• [Action item]:
Give an exact reproduction of all the lines in the listing.

• [Data for analysis]:
####################

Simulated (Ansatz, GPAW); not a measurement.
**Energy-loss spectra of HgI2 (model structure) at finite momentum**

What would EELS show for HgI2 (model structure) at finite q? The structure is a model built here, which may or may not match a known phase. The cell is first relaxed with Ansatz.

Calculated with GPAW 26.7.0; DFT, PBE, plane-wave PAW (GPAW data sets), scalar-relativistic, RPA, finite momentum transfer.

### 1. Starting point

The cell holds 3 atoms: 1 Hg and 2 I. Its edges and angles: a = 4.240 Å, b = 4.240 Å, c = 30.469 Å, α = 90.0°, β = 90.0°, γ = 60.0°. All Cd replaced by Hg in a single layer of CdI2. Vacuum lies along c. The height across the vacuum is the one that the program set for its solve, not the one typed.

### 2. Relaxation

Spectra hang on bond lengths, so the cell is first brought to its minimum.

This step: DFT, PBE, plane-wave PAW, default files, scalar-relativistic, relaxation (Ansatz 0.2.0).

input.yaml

####################

• [Worked solution]:
Simulated (Ansatz, GPAW); not a measurement.
**Energy-loss spectra of HgI2 (model structure) at finite momentum**

What would EELS show for HgI2 (model structure) at finite q? The structure is a model built here, which may or may not match a known phase. The cell is first relaxed with Ansatz.

Calculated with GPAW 26.7.0; DFT, PBE, plane-wave PAW (GPAW data sets), scalar-relativistic, RPA, finite momentum transfer.

### 1. Starting point

The cell holds 3 atoms: 1 Hg and 2 I. Its edges and angles: a = 4.240 Å, b = 4.240 Å, c = 30.469 Å, α = 90.0°, β = 90.0°, γ = 60.0°. All Cd replaced by Hg in a single layer of CdI2. Vacuum lies along c. The height across the vacuum is the one that the program set for its solve, not the one typed.

### 2. Relaxation

Spectra hang on bond lengths, so the cell is first brought to its minimum.

This step: DFT, PBE, plane-wave PAW, default files, scalar-relativistic, relaxation (Ansatz 0.2.0).

input.yaml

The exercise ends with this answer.